Required action — The records below need to be restated word for word.

Excerpted records —

--*--

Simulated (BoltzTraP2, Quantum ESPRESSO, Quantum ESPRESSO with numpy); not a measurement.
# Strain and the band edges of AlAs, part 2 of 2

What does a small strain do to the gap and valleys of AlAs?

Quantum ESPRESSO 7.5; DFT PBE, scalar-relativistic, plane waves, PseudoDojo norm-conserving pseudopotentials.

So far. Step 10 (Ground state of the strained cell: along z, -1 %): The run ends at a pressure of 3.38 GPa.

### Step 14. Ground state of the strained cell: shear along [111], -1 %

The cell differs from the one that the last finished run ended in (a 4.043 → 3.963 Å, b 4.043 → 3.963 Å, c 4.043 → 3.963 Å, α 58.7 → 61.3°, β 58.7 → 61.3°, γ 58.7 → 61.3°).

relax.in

--*--

Your solution —
Simulated (BoltzTraP2, Quantum ESPRESSO, Quantum ESPRESSO with numpy); not a measurement.
# Strain and the band edges of AlAs, part 2 of 2

What does a small strain do to the gap and valleys of AlAs?

Quantum ESPRESSO 7.5; DFT PBE, scalar-relativistic, plane waves, PseudoDojo norm-conserving pseudopotentials.

So far. Step 10 (Ground state of the strained cell: along z, -1 %): The run ends at a pressure of 3.38 GPa.

### Step 14. Ground state of the strained cell: shear along [111], -1 %

The cell differs from the one that the last finished run ended in (a 4.043 → 3.963 Å, b 4.043 → 3.963 Å, c 4.043 → 3.963 Å, α 58.7 → 61.3°, β 58.7 → 61.3°, γ 58.7 → 61.3°).

relax.in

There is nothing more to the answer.